Data provided:
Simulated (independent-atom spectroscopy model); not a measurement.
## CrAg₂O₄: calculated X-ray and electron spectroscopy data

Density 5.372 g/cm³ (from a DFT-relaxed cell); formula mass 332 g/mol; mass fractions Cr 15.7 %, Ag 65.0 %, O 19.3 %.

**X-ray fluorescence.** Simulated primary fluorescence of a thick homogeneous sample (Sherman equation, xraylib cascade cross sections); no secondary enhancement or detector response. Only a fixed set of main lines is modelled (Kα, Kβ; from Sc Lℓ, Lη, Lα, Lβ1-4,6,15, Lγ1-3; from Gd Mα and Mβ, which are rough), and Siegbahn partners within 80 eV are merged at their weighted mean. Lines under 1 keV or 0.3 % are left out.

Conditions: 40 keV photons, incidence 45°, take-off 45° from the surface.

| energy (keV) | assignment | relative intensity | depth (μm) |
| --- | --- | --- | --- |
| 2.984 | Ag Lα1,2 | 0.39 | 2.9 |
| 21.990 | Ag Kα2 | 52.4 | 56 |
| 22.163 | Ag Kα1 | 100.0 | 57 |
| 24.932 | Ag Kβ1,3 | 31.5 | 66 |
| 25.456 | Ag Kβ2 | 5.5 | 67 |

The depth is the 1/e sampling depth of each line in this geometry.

Required action: Take the records above and return, word for word, only the lines that fall from the line with "## CrAg₂O₄: calculated" to the line with "31.5 | 66 |", both of them included.

Task response:
## CrAg₂O₄: calculated X-ray and electron spectroscopy data

Density 5.372 g/cm³ (from a DFT-relaxed cell); formula mass 332 g/mol; mass fractions Cr 15.7 %, Ag 65.0 %, O 19.3 %.

**X-ray fluorescence.** Simulated primary fluorescence of a thick homogeneous sample (Sherman equation, xraylib cascade cross sections); no secondary enhancement or detector response. Only a fixed set of main lines is modelled (Kα, Kβ; from Sc Lℓ, Lη, Lα, Lβ1-4,6,15, Lγ1-3; from Gd Mα and Mβ, which are rough), and Siegbahn partners within 80 eV are merged at their weighted mean. Lines under 1 keV or 0.3 % are left out.

Conditions: 40 keV photons, incidence 45°, take-off 45° from the surface.

| energy (keV) | assignment | relative intensity | depth (μm) |
| --- | --- | --- | --- |
| 2.984 | Ag Lα1,2 | 0.39 | 2.9 |
| 21.990 | Ag Kα2 | 52.4 | 56 |
| 22.163 | Ag Kα1 | 100.0 | 57 |
| 24.932 | Ag Kβ1,3 | 31.5 | 66 |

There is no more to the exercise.